Information provided>
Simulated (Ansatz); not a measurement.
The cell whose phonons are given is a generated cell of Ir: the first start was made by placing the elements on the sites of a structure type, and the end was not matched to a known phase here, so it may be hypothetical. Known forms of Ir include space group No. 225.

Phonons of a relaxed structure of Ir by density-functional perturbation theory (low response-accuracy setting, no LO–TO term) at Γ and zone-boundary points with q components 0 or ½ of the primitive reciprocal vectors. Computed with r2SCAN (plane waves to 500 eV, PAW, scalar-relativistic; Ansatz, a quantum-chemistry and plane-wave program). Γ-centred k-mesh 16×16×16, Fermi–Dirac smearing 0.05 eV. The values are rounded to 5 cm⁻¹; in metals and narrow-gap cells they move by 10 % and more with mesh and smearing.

Requirement> Your task is to reproduce the records in full, without any alteration.

Answer space>
Simulated (Ansatz); not a measurement.
The cell whose phonons are given is a generated cell of Ir: the first start was made by placing the elements on the sites of a structure type, and the end was not matched to a known phase here, so it may be hypothetical. Known forms of Ir include space group No. 225.

Phonons of a relaxed structure of Ir by density-functional perturbation theory (low response-accuracy setting, no LO–TO term) at Γ and zone-boundary points with q components 0 or ½ of the primitive reciprocal vectors. Computed with r2SCAN (plane waves to 500 eV, PAW, scalar-relativistic; Ansatz, a quantum-chemistry and plane-wave program). Γ-centred k-mesh 16×16×16, Fermi–Dirac smearing 0.05 eV. The values are rounded to 5 cm⁻¹; in metals and narrow-gap cells they move by 10 % and more with mesh and smearing.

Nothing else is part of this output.